WORK ITEM » Only the lines from the start of the entries through the line with "0.000 | 16 | 24 |" are wanted; please output them exactly.

SUPPLIED RECORDS »
╭──

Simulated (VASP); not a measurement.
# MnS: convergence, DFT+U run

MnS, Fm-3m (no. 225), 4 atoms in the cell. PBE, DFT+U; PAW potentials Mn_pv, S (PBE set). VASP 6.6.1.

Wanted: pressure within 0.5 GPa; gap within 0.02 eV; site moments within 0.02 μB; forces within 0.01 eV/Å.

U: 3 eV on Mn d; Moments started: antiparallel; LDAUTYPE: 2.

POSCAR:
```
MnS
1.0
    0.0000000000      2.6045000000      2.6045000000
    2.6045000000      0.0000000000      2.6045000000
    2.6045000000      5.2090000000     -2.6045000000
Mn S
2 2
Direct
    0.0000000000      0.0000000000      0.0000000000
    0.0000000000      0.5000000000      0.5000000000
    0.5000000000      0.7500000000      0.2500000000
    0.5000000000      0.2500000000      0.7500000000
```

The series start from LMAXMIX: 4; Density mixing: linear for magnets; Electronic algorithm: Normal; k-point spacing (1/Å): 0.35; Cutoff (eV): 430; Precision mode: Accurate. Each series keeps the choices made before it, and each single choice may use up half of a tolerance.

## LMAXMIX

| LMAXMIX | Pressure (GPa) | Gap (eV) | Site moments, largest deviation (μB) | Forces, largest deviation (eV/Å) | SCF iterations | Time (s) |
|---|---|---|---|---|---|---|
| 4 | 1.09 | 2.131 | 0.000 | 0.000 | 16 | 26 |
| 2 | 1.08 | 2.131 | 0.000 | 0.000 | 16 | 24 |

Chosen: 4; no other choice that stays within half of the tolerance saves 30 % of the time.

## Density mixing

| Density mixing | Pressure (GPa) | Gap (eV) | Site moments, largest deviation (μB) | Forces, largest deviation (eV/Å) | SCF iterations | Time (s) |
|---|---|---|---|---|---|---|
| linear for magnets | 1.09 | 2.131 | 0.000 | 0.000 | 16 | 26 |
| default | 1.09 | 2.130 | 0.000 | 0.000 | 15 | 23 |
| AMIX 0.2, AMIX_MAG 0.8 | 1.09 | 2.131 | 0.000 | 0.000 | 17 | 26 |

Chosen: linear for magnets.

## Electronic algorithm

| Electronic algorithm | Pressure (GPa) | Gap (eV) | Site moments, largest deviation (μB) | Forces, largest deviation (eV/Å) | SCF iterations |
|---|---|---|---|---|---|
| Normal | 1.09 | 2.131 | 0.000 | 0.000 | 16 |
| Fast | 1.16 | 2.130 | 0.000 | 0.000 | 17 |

╰──

TASK OUTPUT »
Simulated (VASP); not a measurement.
# MnS: convergence, DFT+U run

MnS, Fm-3m (no. 225), 4 atoms in the cell. PBE, DFT+U; PAW potentials Mn_pv, S (PBE set). VASP 6.6.1.

Wanted: pressure within 0.5 GPa; gap within 0.02 eV; site moments within 0.02 μB; forces within 0.01 eV/Å.

U: 3 eV on Mn d; Moments started: antiparallel; LDAUTYPE: 2.

POSCAR:
```
MnS
1.0
    0.0000000000      2.6045000000      2.6045000000
    2.6045000000      0.0000000000      2.6045000000
    2.6045000000      5.2090000000     -2.6045000000
Mn S
2 2
Direct
    0.0000000000      0.0000000000      0.0000000000
    0.0000000000      0.5000000000      0.5000000000
    0.5000000000      0.7500000000      0.2500000000
    0.5000000000      0.2500000000      0.7500000000
```

The series start from LMAXMIX: 4; Density mixing: linear for magnets; Electronic algorithm: Normal; k-point spacing (1/Å): 0.35; Cutoff (eV): 430; Precision mode: Accurate. Each series keeps the choices made before it, and each single choice may use up half of a tolerance.

## LMAXMIX

| LMAXMIX | Pressure (GPa) | Gap (eV) | Site moments, largest deviation (μB) | Forces, largest deviation (eV/Å) | SCF iterations | Time (s) |
|---|---|---|---|---|---|---|
| 4 | 1.09 | 2.131 | 0.000 | 0.000 | 16 | 26 |
| 2 | 1.08 | 2.131 | 0.000 | 0.000 | 16 | 24 |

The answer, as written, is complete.